→ **Task item**
Copy nothing from the entries below except the lines from the one containing "Gas-phase reaction in" through the one containing "Charge 0, spin multiplicity 1.", and copy those exactly.

→ **Dataset content**
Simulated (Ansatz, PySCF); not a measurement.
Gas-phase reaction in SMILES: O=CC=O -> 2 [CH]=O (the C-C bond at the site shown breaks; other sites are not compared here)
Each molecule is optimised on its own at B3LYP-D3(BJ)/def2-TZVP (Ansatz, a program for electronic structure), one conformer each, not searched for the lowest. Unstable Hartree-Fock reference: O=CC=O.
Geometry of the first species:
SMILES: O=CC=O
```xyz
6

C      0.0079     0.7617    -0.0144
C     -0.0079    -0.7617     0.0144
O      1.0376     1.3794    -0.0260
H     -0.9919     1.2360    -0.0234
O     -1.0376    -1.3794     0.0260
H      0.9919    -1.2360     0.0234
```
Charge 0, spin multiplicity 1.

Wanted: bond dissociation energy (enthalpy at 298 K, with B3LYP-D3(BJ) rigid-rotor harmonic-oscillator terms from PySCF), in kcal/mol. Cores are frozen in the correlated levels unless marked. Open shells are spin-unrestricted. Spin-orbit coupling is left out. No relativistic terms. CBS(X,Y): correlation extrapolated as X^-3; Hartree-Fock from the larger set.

→ **Expected answer**
Gas-phase reaction in SMILES: O=CC=O -> 2 [CH]=O (the C-C bond at the site shown breaks; other sites are not compared here)
Each molecule is optimised on its own at B3LYP-D3(BJ)/def2-TZVP (Ansatz, a program for electronic structure), one conformer each, not searched for the lowest. Unstable Hartree-Fock reference: O=CC=O.
Geometry of the first species:
SMILES: O=CC=O
```xyz
6

C      0.0079     0.7617    -0.0144
C     -0.0079    -0.7617     0.0144
O      1.0376     1.3794    -0.0260
H     -0.9919     1.2360    -0.0234
O     -1.0376    -1.3794     0.0260
H      0.9919    -1.2360     0.0234
```
Charge 0, spin multiplicity 1.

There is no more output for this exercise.